RECORD EXTRACTS =
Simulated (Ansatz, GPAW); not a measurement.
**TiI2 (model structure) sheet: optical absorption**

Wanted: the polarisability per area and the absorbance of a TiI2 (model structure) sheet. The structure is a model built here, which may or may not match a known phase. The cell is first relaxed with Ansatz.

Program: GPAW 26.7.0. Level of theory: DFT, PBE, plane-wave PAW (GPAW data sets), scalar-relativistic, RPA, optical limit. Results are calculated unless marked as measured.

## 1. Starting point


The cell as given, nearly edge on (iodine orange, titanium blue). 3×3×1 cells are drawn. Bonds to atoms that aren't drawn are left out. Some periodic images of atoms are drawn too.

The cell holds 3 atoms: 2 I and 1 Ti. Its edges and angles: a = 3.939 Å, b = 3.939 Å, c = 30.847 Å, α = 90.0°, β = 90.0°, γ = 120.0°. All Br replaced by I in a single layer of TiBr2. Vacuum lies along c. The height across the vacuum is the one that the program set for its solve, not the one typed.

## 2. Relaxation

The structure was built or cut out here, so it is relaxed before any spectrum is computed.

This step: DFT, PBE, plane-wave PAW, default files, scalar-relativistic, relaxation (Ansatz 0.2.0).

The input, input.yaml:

WORK ITEM =
Exactly as written, please reproduce the lines from the first line of the data to the line containing "The cell as", inclusive, and nothing else.

ANSWER SPACE =
Simulated (Ansatz, GPAW); not a measurement.
**TiI2 (model structure) sheet: optical absorption**

Wanted: the polarisability per area and the absorbance of a TiI2 (model structure) sheet. The structure is a model built here, which may or may not match a known phase. The cell is first relaxed with Ansatz.

Program: GPAW 26.7.0. Level of theory: DFT, PBE, plane-wave PAW (GPAW data sets), scalar-relativistic, RPA, optical limit. Results are calculated unless marked as measured.

## 1. Starting point


The cell as given, nearly edge on (iodine orange, titanium blue). 3×3×1 cells are drawn. Bonds to atoms that aren't drawn are left out. Some periodic images of atoms are drawn too.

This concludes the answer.